Work order
Write out the listing below exactly, beginning at its first line and ending with the line that contains "VASP 6.6.1 |".

* * * * * * * * *

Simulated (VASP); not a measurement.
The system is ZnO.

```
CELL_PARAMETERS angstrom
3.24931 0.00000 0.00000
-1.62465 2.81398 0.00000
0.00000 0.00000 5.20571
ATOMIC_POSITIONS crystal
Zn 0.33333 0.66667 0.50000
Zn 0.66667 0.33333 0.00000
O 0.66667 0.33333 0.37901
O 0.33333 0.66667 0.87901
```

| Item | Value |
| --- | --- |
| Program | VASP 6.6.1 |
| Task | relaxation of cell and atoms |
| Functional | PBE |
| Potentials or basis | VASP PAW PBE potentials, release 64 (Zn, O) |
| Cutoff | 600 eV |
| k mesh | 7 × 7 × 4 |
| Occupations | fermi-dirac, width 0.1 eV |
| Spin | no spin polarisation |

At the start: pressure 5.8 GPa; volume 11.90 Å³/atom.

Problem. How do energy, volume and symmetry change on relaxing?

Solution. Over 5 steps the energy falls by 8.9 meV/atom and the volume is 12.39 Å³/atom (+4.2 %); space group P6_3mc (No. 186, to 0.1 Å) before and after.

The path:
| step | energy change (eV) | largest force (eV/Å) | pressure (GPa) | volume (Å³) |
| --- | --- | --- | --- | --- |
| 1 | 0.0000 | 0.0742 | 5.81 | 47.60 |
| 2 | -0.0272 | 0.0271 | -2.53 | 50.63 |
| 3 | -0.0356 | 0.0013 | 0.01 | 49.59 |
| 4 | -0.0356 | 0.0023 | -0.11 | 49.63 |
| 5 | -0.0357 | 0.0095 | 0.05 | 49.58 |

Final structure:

* * * * * * * * *

Exercise solution
Simulated (VASP); not a measurement.
The system is ZnO.

```
CELL_PARAMETERS angstrom
3.24931 0.00000 0.00000
-1.62465 2.81398 0.00000
0.00000 0.00000 5.20571
ATOMIC_POSITIONS crystal
Zn 0.33333 0.66667 0.50000
Zn 0.66667 0.33333 0.00000
O 0.66667 0.33333 0.37901
O 0.33333 0.66667 0.87901
```

| Item | Value |
| --- | --- |
| Program | VASP 6.6.1 |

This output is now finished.